[Start of Attachment]

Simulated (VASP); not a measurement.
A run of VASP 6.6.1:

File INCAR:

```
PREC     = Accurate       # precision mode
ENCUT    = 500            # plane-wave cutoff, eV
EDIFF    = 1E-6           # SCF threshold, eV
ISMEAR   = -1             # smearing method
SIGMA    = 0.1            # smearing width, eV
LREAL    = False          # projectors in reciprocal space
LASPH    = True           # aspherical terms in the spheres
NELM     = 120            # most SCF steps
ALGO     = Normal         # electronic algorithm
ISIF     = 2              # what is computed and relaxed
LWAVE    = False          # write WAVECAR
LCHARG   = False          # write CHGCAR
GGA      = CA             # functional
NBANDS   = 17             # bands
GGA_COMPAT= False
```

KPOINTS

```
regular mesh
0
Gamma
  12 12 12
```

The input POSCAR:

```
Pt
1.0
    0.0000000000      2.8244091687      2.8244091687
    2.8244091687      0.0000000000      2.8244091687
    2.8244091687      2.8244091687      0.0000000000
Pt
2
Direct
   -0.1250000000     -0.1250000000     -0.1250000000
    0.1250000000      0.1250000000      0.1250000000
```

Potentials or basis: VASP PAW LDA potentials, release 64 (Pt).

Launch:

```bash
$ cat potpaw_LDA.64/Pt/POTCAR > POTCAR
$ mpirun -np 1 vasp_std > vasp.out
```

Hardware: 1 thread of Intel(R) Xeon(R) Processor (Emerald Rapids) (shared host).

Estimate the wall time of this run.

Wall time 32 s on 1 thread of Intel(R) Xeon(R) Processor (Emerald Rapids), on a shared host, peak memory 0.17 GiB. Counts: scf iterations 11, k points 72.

[End of Attachment]

* **Exercise**
From the first line to the last, return the material exactly.

* **Answer area**
Simulated (VASP); not a measurement.
A run of VASP 6.6.1:

File INCAR:

```
PREC     = Accurate       # precision mode
ENCUT    = 500            # plane-wave cutoff, eV
EDIFF    = 1E-6           # SCF threshold, eV
ISMEAR   = -1             # smearing method
SIGMA    = 0.1            # smearing width, eV
LREAL    = False          # projectors in reciprocal space
LASPH    = True           # aspherical terms in the spheres
NELM     = 120            # most SCF steps
ALGO     = Normal         # electronic algorithm
ISIF     = 2              # what is computed and relaxed
LWAVE    = False          # write WAVECAR
LCHARG   = False          # write CHGCAR
GGA      = CA             # functional
NBANDS   = 17             # bands
GGA_COMPAT= False
```

KPOINTS

```
regular mesh
0
Gamma
  12 12 12
```

The input POSCAR:

```
Pt
1.0
    0.0000000000      2.8244091687      2.8244091687
    2.8244091687      0.0000000000      2.8244091687
    2.8244091687      2.8244091687      0.0000000000
Pt
2
Direct
   -0.1250000000     -0.1250000000     -0.1250000000
    0.1250000000      0.1250000000      0.1250000000
```

Potentials or basis: VASP PAW LDA potentials, release 64 (Pt).

Launch:

```bash
$ cat potpaw_LDA.64/Pt/POTCAR > POTCAR
$ mpirun -np 1 vasp_std > vasp.out
```

Hardware: 1 thread of Intel(R) Xeon(R) Processor (Emerald Rapids) (shared host).

Estimate the wall time of this run.

Wall time 32 s on 1 thread of Intel(R) Xeon(R) Processor (Emerald Rapids), on a shared host, peak memory 0.17 GiB. Counts: scf iterations 11, k points 72.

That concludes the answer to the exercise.